__Work order__. Starting at the top of the entries, restate word for word each line up to and including the one with "Barriers: single points".

__Recorded data__.
....
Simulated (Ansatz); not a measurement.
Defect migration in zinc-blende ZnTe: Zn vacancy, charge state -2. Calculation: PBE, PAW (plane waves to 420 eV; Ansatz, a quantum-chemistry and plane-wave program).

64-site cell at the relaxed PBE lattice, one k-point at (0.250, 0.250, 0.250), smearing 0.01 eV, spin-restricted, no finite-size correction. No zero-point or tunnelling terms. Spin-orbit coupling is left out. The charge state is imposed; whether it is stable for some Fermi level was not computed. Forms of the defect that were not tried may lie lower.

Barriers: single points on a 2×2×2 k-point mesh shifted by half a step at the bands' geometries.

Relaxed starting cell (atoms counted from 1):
....

__Your response__.
Simulated (Ansatz); not a measurement.
Defect migration in zinc-blende ZnTe: Zn vacancy, charge state -2. Calculation: PBE, PAW (plane waves to 420 eV; Ansatz, a quantum-chemistry and plane-wave program).

64-site cell at the relaxed PBE lattice, one k-point at (0.250, 0.250, 0.250), smearing 0.01 eV, spin-restricted, no finite-size correction. No zero-point or tunnelling terms. Spin-orbit coupling is left out. The charge state is imposed; whether it is stable for some Fermi level was not computed. Forms of the defect that were not tried may lie lower.

Barriers: single points on a 2×2×2 k-point mesh shifted by half a step at the bands' geometries.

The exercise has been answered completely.